§ **Task item**
The lines from the start of the data through the line with "- pressure (GPa): 17.5" are to be returned verbatim; all later lines are to be omitted.

§ **Dataset excerpts**
▬▬▬▬▬▬▬▬▬▬

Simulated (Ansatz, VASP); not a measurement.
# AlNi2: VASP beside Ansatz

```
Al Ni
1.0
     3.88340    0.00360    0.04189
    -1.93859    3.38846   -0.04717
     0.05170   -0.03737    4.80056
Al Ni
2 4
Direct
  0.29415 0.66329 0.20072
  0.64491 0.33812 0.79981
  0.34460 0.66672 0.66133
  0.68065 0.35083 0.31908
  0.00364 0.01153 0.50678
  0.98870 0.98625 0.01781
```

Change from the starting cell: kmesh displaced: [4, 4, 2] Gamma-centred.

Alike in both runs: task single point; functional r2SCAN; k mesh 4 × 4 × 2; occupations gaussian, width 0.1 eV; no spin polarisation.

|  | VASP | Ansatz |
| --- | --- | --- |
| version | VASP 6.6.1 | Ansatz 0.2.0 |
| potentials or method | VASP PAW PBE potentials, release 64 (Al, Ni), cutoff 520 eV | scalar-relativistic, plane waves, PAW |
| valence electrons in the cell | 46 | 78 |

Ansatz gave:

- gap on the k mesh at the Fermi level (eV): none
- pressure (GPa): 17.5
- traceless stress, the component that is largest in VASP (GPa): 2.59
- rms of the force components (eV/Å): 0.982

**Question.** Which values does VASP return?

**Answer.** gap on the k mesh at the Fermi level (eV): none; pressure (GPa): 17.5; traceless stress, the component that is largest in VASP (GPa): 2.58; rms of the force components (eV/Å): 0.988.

▬▬▬▬▬▬▬▬▬▬

§ **Written reply**
Simulated (Ansatz, VASP); not a measurement.
# AlNi2: VASP beside Ansatz

```
Al Ni
1.0
     3.88340    0.00360    0.04189
    -1.93859    3.38846   -0.04717
     0.05170   -0.03737    4.80056
Al Ni
2 4
Direct
  0.29415 0.66329 0.20072
  0.64491 0.33812 0.79981
  0.34460 0.66672 0.66133
  0.68065 0.35083 0.31908
  0.00364 0.01153 0.50678
  0.98870 0.98625 0.01781
```

Change from the starting cell: kmesh displaced: [4, 4, 2] Gamma-centred.

Alike in both runs: task single point; functional r2SCAN; k mesh 4 × 4 × 2; occupations gaussian, width 0.1 eV; no spin polarisation.

|  | VASP | Ansatz |
| --- | --- | --- |
| version | VASP 6.6.1 | Ansatz 0.2.0 |
| potentials or method | VASP PAW PBE potentials, release 64 (Al, Ni), cutoff 520 eV | scalar-relativistic, plane waves, PAW |
| valence electrons in the cell | 46 | 78 |

Ansatz gave:

- gap on the k mesh at the Fermi level (eV): none
- pressure (GPa): 17.5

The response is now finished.